**********
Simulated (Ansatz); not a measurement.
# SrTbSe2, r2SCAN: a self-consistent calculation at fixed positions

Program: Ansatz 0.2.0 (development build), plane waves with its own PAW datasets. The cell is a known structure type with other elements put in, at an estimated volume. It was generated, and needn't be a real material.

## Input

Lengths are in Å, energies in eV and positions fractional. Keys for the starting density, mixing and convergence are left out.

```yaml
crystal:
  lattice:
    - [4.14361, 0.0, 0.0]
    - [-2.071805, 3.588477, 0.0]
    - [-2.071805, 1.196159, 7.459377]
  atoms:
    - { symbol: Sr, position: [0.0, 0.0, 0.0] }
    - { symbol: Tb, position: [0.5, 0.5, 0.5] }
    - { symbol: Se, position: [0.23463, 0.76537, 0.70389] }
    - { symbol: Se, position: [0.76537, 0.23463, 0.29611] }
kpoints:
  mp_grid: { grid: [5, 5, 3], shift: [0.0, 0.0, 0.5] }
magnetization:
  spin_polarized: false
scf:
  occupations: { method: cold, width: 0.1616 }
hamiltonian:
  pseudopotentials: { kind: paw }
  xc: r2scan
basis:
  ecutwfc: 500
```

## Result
**********

Retype the entries above. Match them exactly.

Exercise answer -
Simulated (Ansatz); not a measurement.
# SrTbSe2, r2SCAN: a self-consistent calculation at fixed positions

Program: Ansatz 0.2.0 (development build), plane waves with its own PAW datasets. The cell is a known structure type with other elements put in, at an estimated volume. It was generated, and needn't be a real material.

## Input

Lengths are in Å, energies in eV and positions fractional. Keys for the starting density, mixing and convergence are left out.

```yaml
crystal:
  lattice:
    - [4.14361, 0.0, 0.0]
    - [-2.071805, 3.588477, 0.0]
    - [-2.071805, 1.196159, 7.459377]
  atoms:
    - { symbol: Sr, position: [0.0, 0.0, 0.0] }
    - { symbol: Tb, position: [0.5, 0.5, 0.5] }
    - { symbol: Se, position: [0.23463, 0.76537, 0.70389] }
    - { symbol: Se, position: [0.76537, 0.23463, 0.29611] }
kpoints:
  mp_grid: { grid: [5, 5, 3], shift: [0.0, 0.0, 0.5] }
magnetization:
  spin_polarized: false
scf:
  occupations: { method: cold, width: 0.1616 }
hamiltonian:
  pseudopotentials: { kind: paw }
  xc: r2scan
basis:
  ecutwfc: 500
```

## Result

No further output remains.